Start of GIVEN DATA

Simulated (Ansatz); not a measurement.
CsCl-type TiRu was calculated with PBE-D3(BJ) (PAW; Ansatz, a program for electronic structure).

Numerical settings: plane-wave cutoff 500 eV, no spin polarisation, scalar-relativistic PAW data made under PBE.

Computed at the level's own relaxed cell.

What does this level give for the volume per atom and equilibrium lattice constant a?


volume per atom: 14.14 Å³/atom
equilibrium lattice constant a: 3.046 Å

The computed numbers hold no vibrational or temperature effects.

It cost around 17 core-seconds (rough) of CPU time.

End of GIVEN DATA

EXERCISE: What is needed is every line from the start of the entries through the line containing "The computed numbers", returned word for word and nothing else.

RESPONSE BOX:
Simulated (Ansatz); not a measurement.
CsCl-type TiRu was calculated with PBE-D3(BJ) (PAW; Ansatz, a program for electronic structure).

Numerical settings: plane-wave cutoff 500 eV, no spin polarisation, scalar-relativistic PAW data made under PBE.

Computed at the level's own relaxed cell.

What does this level give for the volume per atom and equilibrium lattice constant a?


volume per atom: 14.14 Å³/atom
equilibrium lattice constant a: 3.046 Å

The computed numbers hold no vibrational or temperature effects.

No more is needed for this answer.